- _Provided information_
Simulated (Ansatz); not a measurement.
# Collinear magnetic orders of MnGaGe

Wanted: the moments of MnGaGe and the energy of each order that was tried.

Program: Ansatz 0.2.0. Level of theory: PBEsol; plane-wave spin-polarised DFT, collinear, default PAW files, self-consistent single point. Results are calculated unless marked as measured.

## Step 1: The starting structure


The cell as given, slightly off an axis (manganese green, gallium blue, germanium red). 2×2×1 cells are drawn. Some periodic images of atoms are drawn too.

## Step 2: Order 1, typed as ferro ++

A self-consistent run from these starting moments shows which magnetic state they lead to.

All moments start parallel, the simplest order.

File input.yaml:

- _Requirement_
What you give back should match the entries above exactly.

- _Task output_
Simulated (Ansatz); not a measurement.
# Collinear magnetic orders of MnGaGe

Wanted: the moments of MnGaGe and the energy of each order that was tried.

Program: Ansatz 0.2.0. Level of theory: PBEsol; plane-wave spin-polarised DFT, collinear, default PAW files, self-consistent single point. Results are calculated unless marked as measured.

## Step 1: The starting structure


The cell as given, slightly off an axis (manganese green, gallium blue, germanium red). 2×2×1 cells are drawn. Some periodic images of atoms are drawn too.

## Step 2: Order 1, typed as ferro ++

A self-consistent run from these starting moments shows which magnetic state they lead to.

All moments start parallel, the simplest order.

File input.yaml:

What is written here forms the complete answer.